• Assignment: Copy out every record below, word for word.

· · · ·

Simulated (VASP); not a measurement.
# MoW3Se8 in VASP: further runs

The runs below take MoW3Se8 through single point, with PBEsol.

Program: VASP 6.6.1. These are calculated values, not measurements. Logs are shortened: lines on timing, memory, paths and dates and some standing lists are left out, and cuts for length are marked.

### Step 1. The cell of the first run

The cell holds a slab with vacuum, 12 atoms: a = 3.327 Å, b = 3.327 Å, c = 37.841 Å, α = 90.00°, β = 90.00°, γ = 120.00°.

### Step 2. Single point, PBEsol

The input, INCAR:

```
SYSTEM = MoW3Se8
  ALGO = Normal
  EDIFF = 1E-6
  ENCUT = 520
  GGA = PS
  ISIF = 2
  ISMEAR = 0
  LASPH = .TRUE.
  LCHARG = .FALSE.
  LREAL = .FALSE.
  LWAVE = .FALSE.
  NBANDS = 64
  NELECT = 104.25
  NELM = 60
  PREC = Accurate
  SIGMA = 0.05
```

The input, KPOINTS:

· · · ·

• Response area:
Simulated (VASP); not a measurement.
# MoW3Se8 in VASP: further runs

The runs below take MoW3Se8 through single point, with PBEsol.

Program: VASP 6.6.1. These are calculated values, not measurements. Logs are shortened: lines on timing, memory, paths and dates and some standing lists are left out, and cuts for length are marked.

### Step 1. The cell of the first run

The cell holds a slab with vacuum, 12 atoms: a = 3.327 Å, b = 3.327 Å, c = 37.841 Å, α = 90.00°, β = 90.00°, γ = 120.00°.

### Step 2. Single point, PBEsol

The input, INCAR:

```
SYSTEM = MoW3Se8
  ALGO = Normal
  EDIFF = 1E-6
  ENCUT = 520
  GGA = PS
  ISIF = 2
  ISMEAR = 0
  LASPH = .TRUE.
  LCHARG = .FALSE.
  LREAL = .FALSE.
  LWAVE = .FALSE.
  NBANDS = 64
  NELECT = 104.25
  NELM = 60
  PREC = Accurate
  SIGMA = 0.05
```

The input, KPOINTS:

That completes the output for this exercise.